## [INFORMATION]
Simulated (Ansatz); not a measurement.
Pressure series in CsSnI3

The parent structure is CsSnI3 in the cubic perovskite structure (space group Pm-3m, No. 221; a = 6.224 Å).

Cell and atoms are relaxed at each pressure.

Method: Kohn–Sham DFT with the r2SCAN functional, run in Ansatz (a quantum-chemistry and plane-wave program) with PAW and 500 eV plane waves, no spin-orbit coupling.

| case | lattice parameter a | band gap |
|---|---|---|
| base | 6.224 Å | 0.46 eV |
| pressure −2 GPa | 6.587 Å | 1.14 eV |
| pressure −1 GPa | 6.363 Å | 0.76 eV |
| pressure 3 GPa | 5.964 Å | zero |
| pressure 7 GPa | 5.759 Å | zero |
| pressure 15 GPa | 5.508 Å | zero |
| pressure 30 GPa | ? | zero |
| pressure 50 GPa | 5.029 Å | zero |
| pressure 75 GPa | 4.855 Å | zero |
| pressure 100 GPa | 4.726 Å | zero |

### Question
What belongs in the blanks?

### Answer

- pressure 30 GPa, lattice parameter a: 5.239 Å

## [ACTIVITY]
The first line of the entries, the line with "Cell and atoms are relaxed at each pressure.", and every line between them should be retyped exactly, and nothing else.

## [EXPECTED ANSWER]
Simulated (Ansatz); not a measurement.
Pressure series in CsSnI3

The parent structure is CsSnI3 in the cubic perovskite structure (space group Pm-3m, No. 221; a = 6.224 Å).

Cell and atoms are relaxed at each pressure.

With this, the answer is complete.